#### Extracted material
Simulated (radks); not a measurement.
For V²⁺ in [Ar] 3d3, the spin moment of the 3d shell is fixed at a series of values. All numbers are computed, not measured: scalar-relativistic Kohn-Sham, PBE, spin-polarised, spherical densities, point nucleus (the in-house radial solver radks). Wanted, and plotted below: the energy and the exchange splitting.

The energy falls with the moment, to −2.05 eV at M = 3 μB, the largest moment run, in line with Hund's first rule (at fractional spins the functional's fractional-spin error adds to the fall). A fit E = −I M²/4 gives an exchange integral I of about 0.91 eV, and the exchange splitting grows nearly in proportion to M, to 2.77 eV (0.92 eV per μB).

#### Exercise
What do the lines of the material read, from the first through the line with "For V²⁺ in [Ar]"? Transcribe them exactly and stop there.

#### Solution
Simulated (radks); not a measurement.
For V²⁺ in [Ar] 3d3, the spin moment of the 3d shell is fixed at a series of values. All numbers are computed, not measured: scalar-relativistic Kohn-Sham, PBE, spin-polarised, spherical densities, point nucleus (the in-house radial solver radks). Wanted, and plotted below: the energy and the exchange splitting.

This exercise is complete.